•••

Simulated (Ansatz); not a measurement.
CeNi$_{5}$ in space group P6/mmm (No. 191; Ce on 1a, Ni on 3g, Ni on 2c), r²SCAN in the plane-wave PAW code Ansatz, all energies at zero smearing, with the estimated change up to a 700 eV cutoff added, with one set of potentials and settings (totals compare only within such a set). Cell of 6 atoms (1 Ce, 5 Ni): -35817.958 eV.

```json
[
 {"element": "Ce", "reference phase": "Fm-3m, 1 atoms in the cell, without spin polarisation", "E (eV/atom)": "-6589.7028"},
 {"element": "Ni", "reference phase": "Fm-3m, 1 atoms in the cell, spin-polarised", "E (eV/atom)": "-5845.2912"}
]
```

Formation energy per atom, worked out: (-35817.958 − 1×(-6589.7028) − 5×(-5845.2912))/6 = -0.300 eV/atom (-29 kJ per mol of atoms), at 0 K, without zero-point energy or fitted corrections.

•••

== Work item ==
Print the entire listing above once more, with nothing changed.

== Exercise result ==
Simulated (Ansatz); not a measurement.
CeNi$_{5}$ in space group P6/mmm (No. 191; Ce on 1a, Ni on 3g, Ni on 2c), r²SCAN in the plane-wave PAW code Ansatz, all energies at zero smearing, with the estimated change up to a 700 eV cutoff added, with one set of potentials and settings (totals compare only within such a set). Cell of 6 atoms (1 Ce, 5 Ni): -35817.958 eV.

```json
[
 {"element": "Ce", "reference phase": "Fm-3m, 1 atoms in the cell, without spin polarisation", "E (eV/atom)": "-6589.7028"},
 {"element": "Ni", "reference phase": "Fm-3m, 1 atoms in the cell, spin-polarised", "E (eV/atom)": "-5845.2912"}
]
```

Formation energy per atom, worked out: (-35817.958 − 1×(-6589.7028) − 5×(-5845.2912))/6 = -0.300 eV/atom (-29 kJ per mol of atoms), at 0 K, without zero-point energy or fitted corrections.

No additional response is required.